### Material provided:
········

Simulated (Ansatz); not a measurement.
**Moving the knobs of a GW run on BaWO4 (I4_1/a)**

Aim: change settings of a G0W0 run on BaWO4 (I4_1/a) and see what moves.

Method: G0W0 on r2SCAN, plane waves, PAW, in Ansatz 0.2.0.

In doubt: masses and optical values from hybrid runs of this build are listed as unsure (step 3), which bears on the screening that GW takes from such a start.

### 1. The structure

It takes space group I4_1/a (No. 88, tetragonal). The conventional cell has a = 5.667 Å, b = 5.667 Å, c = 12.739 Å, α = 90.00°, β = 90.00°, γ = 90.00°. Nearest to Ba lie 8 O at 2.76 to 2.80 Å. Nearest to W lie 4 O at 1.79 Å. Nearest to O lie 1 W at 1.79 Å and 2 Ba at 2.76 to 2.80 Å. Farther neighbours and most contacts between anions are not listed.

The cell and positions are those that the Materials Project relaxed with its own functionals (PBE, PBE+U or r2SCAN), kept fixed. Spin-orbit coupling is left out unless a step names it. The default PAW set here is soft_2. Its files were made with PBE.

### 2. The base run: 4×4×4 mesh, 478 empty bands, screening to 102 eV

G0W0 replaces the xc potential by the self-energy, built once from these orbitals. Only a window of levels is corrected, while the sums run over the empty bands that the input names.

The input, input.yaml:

········

### Exercise:
Go back to the listing above. Copy word for word the lines from the one with "It takes space" through the one with "G0W0 replaces the", and nothing more.

### Answer section:
It takes space group I4_1/a (No. 88, tetragonal). The conventional cell has a = 5.667 Å, b = 5.667 Å, c = 12.739 Å, α = 90.00°, β = 90.00°, γ = 90.00°. Nearest to Ba lie 8 O at 2.76 to 2.80 Å. Nearest to W lie 4 O at 1.79 Å. Nearest to O lie 1 W at 1.79 Å and 2 Ba at 2.76 to 2.80 Å. Farther neighbours and most contacts between anions are not listed.

The cell and positions are those that the Materials Project relaxed with its own functionals (PBE, PBE+U or r2SCAN), kept fixed. Spin-orbit coupling is left out unless a step names it. The default PAW set here is soft_2. Its files were made with PBE.

### 2. The base run: 4×4×4 mesh, 478 empty bands, screening to 102 eV

G0W0 replaces the xc potential by the self-energy, built once from these orbitals. Only a window of levels is corrected, while the sums run over the empty bands that the input names.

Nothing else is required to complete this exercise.